___ ENTRIES SHOWN

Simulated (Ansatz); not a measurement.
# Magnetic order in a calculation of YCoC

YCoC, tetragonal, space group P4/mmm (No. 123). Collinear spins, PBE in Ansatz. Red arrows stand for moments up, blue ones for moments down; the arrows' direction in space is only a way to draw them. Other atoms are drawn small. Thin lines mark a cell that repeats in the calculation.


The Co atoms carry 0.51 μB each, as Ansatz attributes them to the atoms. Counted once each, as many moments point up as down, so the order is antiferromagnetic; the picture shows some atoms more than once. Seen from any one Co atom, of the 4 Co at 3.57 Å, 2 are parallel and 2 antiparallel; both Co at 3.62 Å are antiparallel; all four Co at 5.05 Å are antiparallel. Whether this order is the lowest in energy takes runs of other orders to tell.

______

#### WORK INSTRUCTION:
In the listing above, find the line with "# Magnetic order in a calculation of YCoC" and the line with "YCoC, tetragonal, space"; output exactly those lines and all lines between them.

#### WRITTEN RESPONSE:
# Magnetic order in a calculation of YCoC

YCoC, tetragonal, space group P4/mmm (No. 123). Collinear spins, PBE in Ansatz. Red arrows stand for moments up, blue ones for moments down; the arrows' direction in space is only a way to draw them. Other atoms are drawn small. Thin lines mark a cell that repeats in the calculation.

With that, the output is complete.